[[ Record set open ]]
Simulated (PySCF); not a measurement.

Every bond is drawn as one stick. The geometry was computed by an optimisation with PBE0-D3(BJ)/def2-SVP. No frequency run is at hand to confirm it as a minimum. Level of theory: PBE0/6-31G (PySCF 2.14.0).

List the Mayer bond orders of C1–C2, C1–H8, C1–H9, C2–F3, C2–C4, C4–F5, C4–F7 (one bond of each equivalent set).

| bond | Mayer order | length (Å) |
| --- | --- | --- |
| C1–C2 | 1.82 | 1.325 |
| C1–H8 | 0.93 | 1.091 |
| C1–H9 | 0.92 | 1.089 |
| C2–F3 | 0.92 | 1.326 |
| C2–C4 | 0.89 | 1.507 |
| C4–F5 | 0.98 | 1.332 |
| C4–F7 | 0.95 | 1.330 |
[[ Record set closed ]]

In the listing above, the lines from the one containing "Every bond is" through the one containing "0.98 | 1.332 |" must be set down exactly, with no other lines.

_Exercise result_
Every bond is drawn as one stick. The geometry was computed by an optimisation with PBE0-D3(BJ)/def2-SVP. No frequency run is at hand to confirm it as a minimum. Level of theory: PBE0/6-31G (PySCF 2.14.0).

List the Mayer bond orders of C1–C2, C1–H8, C1–H9, C2–F3, C2–C4, C4–F5, C4–F7 (one bond of each equivalent set).

| bond | Mayer order | length (Å) |
| --- | --- | --- |
| C1–C2 | 1.82 | 1.325 |
| C1–H8 | 0.93 | 1.091 |
| C1–H9 | 0.92 | 1.089 |
| C2–F3 | 0.92 | 1.326 |
| C2–C4 | 0.89 | 1.507 |
| C4–F5 | 0.98 | 1.332 |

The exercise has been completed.